[[ Record extracts open ]]

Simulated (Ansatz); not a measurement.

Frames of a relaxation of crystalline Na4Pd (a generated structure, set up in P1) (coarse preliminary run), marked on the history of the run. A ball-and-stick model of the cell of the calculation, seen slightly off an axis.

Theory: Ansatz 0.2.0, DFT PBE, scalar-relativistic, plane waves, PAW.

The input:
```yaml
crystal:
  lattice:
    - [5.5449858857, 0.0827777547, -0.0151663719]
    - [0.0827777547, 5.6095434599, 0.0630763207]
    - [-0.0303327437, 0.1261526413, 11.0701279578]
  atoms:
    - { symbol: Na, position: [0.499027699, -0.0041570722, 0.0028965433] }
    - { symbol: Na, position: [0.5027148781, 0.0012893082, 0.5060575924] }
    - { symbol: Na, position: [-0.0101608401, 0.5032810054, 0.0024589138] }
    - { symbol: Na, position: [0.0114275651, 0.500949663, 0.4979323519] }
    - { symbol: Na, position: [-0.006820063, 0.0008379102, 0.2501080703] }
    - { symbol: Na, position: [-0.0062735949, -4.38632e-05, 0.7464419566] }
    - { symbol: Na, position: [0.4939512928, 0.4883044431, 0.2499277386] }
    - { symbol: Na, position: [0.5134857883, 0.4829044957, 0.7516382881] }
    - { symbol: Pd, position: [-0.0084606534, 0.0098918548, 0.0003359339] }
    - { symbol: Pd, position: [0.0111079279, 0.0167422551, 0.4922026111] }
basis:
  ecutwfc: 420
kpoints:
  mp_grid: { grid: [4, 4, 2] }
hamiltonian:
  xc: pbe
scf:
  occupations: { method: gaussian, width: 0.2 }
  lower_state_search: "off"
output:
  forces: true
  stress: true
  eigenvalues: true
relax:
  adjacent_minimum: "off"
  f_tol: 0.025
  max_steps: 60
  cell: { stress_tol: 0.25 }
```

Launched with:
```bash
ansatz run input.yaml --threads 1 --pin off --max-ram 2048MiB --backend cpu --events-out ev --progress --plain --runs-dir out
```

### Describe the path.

[[ Record extracts closed ]]

Requirement: Each line from the start of the listing through the line with "Frames of a" is to be restated verbatim, both ends included.

Expected answer:
Simulated (Ansatz); not a measurement.

Frames of a relaxation of crystalline Na4Pd (a generated structure, set up in P1) (coarse preliminary run), marked on the history of the run. A ball-and-stick model of the cell of the calculation, seen slightly off an axis.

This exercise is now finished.